*** Opening of DATA SUPPLIED ***
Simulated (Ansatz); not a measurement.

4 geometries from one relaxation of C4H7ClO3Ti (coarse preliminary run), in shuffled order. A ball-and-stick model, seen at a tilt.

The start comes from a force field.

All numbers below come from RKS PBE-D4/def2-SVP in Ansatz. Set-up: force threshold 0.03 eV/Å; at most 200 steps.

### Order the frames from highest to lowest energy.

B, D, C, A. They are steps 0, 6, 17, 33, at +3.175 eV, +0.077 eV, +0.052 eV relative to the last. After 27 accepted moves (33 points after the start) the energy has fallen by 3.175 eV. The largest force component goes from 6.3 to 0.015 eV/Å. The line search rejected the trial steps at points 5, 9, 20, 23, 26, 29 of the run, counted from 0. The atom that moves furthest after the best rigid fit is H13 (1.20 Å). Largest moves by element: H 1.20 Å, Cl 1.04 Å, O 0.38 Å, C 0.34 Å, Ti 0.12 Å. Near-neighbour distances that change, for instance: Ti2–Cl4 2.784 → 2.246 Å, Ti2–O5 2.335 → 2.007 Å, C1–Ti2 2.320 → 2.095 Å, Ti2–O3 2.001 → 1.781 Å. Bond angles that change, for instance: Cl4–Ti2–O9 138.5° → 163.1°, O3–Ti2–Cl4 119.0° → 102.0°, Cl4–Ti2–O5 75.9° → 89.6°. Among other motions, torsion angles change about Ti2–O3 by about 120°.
*** Close of DATA SUPPLIED ***

From the records above, repeat exactly the lines from the one with "The start comes from a force field." through the one with "### Order the", both included.

The start comes from a force field.

All numbers below come from RKS PBE-D4/def2-SVP in Ansatz. Set-up: force threshold 0.03 eV/Å; at most 200 steps.

### Order the frames from highest to lowest energy.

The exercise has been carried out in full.